[WORK ORDER]: Repeat the entries below exactly. Begin with the first line and end with the line that contains "- Spin: not polarised".

[SUPPLIED DATA]:
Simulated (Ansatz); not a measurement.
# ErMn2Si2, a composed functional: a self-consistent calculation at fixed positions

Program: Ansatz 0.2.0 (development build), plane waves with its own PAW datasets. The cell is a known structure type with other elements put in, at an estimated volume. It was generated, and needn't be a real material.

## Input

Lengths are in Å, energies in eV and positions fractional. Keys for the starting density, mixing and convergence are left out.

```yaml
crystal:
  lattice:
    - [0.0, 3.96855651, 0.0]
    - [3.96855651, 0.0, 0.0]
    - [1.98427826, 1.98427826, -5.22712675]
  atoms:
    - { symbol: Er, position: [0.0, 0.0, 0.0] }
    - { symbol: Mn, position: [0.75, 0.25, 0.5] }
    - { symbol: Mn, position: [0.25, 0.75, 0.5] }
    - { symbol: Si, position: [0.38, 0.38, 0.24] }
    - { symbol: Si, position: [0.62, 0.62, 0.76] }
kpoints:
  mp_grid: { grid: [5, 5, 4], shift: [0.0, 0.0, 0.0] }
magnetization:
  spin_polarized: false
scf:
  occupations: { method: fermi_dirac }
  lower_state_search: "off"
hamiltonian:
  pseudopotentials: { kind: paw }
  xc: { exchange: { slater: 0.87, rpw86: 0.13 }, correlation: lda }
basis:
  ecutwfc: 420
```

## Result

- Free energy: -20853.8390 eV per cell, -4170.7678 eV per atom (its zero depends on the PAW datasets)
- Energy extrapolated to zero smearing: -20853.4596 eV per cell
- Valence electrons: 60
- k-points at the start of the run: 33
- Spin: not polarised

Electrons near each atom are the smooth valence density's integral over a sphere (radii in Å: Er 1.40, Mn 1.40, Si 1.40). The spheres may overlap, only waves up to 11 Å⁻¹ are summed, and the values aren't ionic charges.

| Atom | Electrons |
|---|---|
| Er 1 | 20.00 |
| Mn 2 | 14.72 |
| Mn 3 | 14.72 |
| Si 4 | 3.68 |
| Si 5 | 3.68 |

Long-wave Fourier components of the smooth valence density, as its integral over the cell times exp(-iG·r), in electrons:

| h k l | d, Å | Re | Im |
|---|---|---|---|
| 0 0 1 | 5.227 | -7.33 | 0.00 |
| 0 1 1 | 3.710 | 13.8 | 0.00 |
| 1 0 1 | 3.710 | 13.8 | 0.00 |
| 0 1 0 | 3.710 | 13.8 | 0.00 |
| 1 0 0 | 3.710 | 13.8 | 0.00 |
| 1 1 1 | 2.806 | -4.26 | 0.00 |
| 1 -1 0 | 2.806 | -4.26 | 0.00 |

[YOUR RESPONSE]:
Simulated (Ansatz); not a measurement.
# ErMn2Si2, a composed functional: a self-consistent calculation at fixed positions

Program: Ansatz 0.2.0 (development build), plane waves with its own PAW datasets. The cell is a known structure type with other elements put in, at an estimated volume. It was generated, and needn't be a real material.

## Input

Lengths are in Å, energies in eV and positions fractional. Keys for the starting density, mixing and convergence are left out.

```yaml
crystal:
  lattice:
    - [0.0, 3.96855651, 0.0]
    - [3.96855651, 0.0, 0.0]
    - [1.98427826, 1.98427826, -5.22712675]
  atoms:
    - { symbol: Er, position: [0.0, 0.0, 0.0] }
    - { symbol: Mn, position: [0.75, 0.25, 0.5] }
    - { symbol: Mn, position: [0.25, 0.75, 0.5] }
    - { symbol: Si, position: [0.38, 0.38, 0.24] }
    - { symbol: Si, position: [0.62, 0.62, 0.76] }
kpoints:
  mp_grid: { grid: [5, 5, 4], shift: [0.0, 0.0, 0.0] }
magnetization:
  spin_polarized: false
scf:
  occupations: { method: fermi_dirac }
  lower_state_search: "off"
hamiltonian:
  pseudopotentials: { kind: paw }
  xc: { exchange: { slater: 0.87, rpw86: 0.13 }, correlation: lda }
basis:
  ecutwfc: 420
```

## Result

- Free energy: -20853.8390 eV per cell, -4170.7678 eV per atom (its zero depends on the PAW datasets)
- Energy extrapolated to zero smearing: -20853.4596 eV per cell
- Valence electrons: 60
- k-points at the start of the run: 33
- Spin: not polarised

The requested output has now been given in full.